== DATA PROVIDED

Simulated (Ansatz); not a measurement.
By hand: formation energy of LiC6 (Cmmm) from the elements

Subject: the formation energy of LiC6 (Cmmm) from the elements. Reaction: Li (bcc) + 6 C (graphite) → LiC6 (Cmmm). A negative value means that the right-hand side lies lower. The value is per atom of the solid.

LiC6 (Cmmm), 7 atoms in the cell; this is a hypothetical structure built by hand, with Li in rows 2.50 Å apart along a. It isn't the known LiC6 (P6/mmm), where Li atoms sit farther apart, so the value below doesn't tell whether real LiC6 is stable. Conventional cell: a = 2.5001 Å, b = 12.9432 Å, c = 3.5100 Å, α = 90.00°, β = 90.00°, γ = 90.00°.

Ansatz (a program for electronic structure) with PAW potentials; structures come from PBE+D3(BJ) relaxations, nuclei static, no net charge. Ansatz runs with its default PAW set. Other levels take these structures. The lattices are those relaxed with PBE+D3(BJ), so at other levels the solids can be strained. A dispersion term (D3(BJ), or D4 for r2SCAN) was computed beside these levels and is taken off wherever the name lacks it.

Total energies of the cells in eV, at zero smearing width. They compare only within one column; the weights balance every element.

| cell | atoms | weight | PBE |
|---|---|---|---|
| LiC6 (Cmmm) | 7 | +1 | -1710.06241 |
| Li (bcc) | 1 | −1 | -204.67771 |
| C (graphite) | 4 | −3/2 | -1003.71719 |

====

_ACTION ITEM_
Every record above needs to be restated exactly.

_RESPONSE BOX_
Simulated (Ansatz); not a measurement.
By hand: formation energy of LiC6 (Cmmm) from the elements

Subject: the formation energy of LiC6 (Cmmm) from the elements. Reaction: Li (bcc) + 6 C (graphite) → LiC6 (Cmmm). A negative value means that the right-hand side lies lower. The value is per atom of the solid.

LiC6 (Cmmm), 7 atoms in the cell; this is a hypothetical structure built by hand, with Li in rows 2.50 Å apart along a. It isn't the known LiC6 (P6/mmm), where Li atoms sit farther apart, so the value below doesn't tell whether real LiC6 is stable. Conventional cell: a = 2.5001 Å, b = 12.9432 Å, c = 3.5100 Å, α = 90.00°, β = 90.00°, γ = 90.00°.

Ansatz (a program for electronic structure) with PAW potentials; structures come from PBE+D3(BJ) relaxations, nuclei static, no net charge. Ansatz runs with its default PAW set. Other levels take these structures. The lattices are those relaxed with PBE+D3(BJ), so at other levels the solids can be strained. A dispersion term (D3(BJ), or D4 for r2SCAN) was computed beside these levels and is taken off wherever the name lacks it.

Total energies of the cells in eV, at zero smearing width. They compare only within one column; the weights balance every element.

| cell | atoms | weight | PBE |
|---|---|---|---|
| LiC6 (Cmmm) | 7 | +1 | -1710.06241 |
| Li (bcc) | 1 | −1 | -204.67771 |
| C (graphite) | 4 | −3/2 | -1003.71719 |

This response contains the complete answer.